## [WORK REQUEST]
From the first line onward, reproduce the records exactly; the final line to include is the one holding "3.51 | 2.95 | 10.3 |".

## [RECORD EXCERPTS]
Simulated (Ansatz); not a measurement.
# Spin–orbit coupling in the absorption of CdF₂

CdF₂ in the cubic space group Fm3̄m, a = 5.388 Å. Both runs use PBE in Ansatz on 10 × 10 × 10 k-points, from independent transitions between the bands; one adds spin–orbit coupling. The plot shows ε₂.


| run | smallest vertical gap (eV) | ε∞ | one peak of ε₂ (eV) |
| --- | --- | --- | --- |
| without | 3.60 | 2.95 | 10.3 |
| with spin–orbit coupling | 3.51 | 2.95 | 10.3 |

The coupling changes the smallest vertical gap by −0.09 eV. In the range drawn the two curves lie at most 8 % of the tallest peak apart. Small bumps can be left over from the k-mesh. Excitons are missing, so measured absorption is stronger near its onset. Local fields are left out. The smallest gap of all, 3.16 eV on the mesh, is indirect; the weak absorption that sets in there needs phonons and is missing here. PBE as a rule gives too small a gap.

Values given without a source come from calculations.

## [RESULT]
Simulated (Ansatz); not a measurement.
# Spin–orbit coupling in the absorption of CdF₂

CdF₂ in the cubic space group Fm3̄m, a = 5.388 Å. Both runs use PBE in Ansatz on 10 × 10 × 10 k-points, from independent transitions between the bands; one adds spin–orbit coupling. The plot shows ε₂.


| run | smallest vertical gap (eV) | ε∞ | one peak of ε₂ (eV) |
| --- | --- | --- | --- |
| without | 3.60 | 2.95 | 10.3 |
| with spin–orbit coupling | 3.51 | 2.95 | 10.3 |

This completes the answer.